Take the material below from its first line through the line containing "Question: How long" and, please, write those lines again exactly.

▶ **Exercise data**
* * * * *

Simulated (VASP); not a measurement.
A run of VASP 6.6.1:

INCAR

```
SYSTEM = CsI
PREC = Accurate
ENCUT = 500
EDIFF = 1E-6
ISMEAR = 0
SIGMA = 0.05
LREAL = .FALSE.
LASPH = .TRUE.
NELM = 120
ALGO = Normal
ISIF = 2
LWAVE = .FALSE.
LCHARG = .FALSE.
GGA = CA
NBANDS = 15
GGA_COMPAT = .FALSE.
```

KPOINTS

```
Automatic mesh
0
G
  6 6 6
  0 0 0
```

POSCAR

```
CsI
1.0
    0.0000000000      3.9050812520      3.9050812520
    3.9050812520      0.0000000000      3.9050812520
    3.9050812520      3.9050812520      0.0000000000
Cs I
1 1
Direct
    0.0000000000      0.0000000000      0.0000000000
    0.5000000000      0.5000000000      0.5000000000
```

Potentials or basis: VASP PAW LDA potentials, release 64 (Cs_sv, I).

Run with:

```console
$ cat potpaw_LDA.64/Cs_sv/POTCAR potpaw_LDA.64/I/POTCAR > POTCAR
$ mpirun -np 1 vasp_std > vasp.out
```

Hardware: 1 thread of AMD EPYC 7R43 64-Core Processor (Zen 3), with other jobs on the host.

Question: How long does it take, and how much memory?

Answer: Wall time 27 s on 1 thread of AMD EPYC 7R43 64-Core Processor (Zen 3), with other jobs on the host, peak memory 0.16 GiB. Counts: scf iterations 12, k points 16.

* * * * *

▶ **Task response**
Simulated (VASP); not a measurement.
A run of VASP 6.6.1:

INCAR

```
SYSTEM = CsI
PREC = Accurate
ENCUT = 500
EDIFF = 1E-6
ISMEAR = 0
SIGMA = 0.05
LREAL = .FALSE.
LASPH = .TRUE.
NELM = 120
ALGO = Normal
ISIF = 2
LWAVE = .FALSE.
LCHARG = .FALSE.
GGA = CA
NBANDS = 15
GGA_COMPAT = .FALSE.
```

KPOINTS

```
Automatic mesh
0
G
  6 6 6
  0 0 0
```

POSCAR

```
CsI
1.0
    0.0000000000      3.9050812520      3.9050812520
    3.9050812520      0.0000000000      3.9050812520
    3.9050812520      3.9050812520      0.0000000000
Cs I
1 1
Direct
    0.0000000000      0.0000000000      0.0000000000
    0.5000000000      0.5000000000      0.5000000000
```

Potentials or basis: VASP PAW LDA potentials, release 64 (Cs_sv, I).

Run with:

```console
$ cat potpaw_LDA.64/Cs_sv/POTCAR potpaw_LDA.64/I/POTCAR > POTCAR
$ mpirun -np 1 vasp_std > vasp.out
```

Hardware: 1 thread of AMD EPYC 7R43 64-Core Processor (Zen 3), with other jobs on the host.

Question: How long does it take, and how much memory?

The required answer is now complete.